■ TASK ITEM
Where a line looks odd, keep it as it is and transcribe all the material.

■ DATA
——

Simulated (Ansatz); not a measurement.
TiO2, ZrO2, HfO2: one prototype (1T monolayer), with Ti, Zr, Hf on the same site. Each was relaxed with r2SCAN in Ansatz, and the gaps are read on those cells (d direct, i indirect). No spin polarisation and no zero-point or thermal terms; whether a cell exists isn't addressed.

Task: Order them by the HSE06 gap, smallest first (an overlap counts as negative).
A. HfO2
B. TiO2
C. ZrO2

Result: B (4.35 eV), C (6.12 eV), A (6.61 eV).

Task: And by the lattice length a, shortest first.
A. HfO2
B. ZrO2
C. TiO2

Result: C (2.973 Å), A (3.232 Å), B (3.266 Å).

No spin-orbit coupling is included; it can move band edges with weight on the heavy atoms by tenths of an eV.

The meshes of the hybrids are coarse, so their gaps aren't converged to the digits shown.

——

■ RESPONSE BOX
Simulated (Ansatz); not a measurement.
TiO2, ZrO2, HfO2: one prototype (1T monolayer), with Ti, Zr, Hf on the same site. Each was relaxed with r2SCAN in Ansatz, and the gaps are read on those cells (d direct, i indirect). No spin polarisation and no zero-point or thermal terms; whether a cell exists isn't addressed.

Task: Order them by the HSE06 gap, smallest first (an overlap counts as negative).
A. HfO2
B. TiO2
C. ZrO2

Result: B (4.35 eV), C (6.12 eV), A (6.61 eV).

Task: And by the lattice length a, shortest first.
A. HfO2
B. ZrO2
C. TiO2

Result: C (2.973 Å), A (3.232 Å), B (3.266 Å).

No spin-orbit coupling is included; it can move band edges with weight on the heavy atoms by tenths of an eV.

The meshes of the hybrids are coarse, so their gaps aren't converged to the digits shown.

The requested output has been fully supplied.